▶ _Required action_: Print the whole listing, unchanged.

(Available data)

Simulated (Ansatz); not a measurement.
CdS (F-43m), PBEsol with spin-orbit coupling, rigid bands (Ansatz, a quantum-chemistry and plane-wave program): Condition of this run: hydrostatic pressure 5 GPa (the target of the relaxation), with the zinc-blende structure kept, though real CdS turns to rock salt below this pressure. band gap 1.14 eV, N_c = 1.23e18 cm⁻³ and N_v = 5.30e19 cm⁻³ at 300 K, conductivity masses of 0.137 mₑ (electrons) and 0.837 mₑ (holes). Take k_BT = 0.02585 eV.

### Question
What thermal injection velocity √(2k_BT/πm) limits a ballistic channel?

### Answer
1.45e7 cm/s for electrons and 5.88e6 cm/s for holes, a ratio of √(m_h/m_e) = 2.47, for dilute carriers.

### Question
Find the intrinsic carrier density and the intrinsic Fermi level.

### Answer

(End Available data)

▶ _Written response_:
Simulated (Ansatz); not a measurement.
CdS (F-43m), PBEsol with spin-orbit coupling, rigid bands (Ansatz, a quantum-chemistry and plane-wave program): Condition of this run: hydrostatic pressure 5 GPa (the target of the relaxation), with the zinc-blende structure kept, though real CdS turns to rock salt below this pressure. band gap 1.14 eV, N_c = 1.23e18 cm⁻³ and N_v = 5.30e19 cm⁻³ at 300 K, conductivity masses of 0.137 mₑ (electrons) and 0.837 mₑ (holes). Take k_BT = 0.02585 eV.

### Question
What thermal injection velocity √(2k_BT/πm) limits a ballistic channel?

### Answer
1.45e7 cm/s for electrons and 5.88e6 cm/s for holes, a ratio of √(m_h/m_e) = 2.47, for dilute carriers.

### Question
Find the intrinsic carrier density and the intrinsic Fermi level.

### Answer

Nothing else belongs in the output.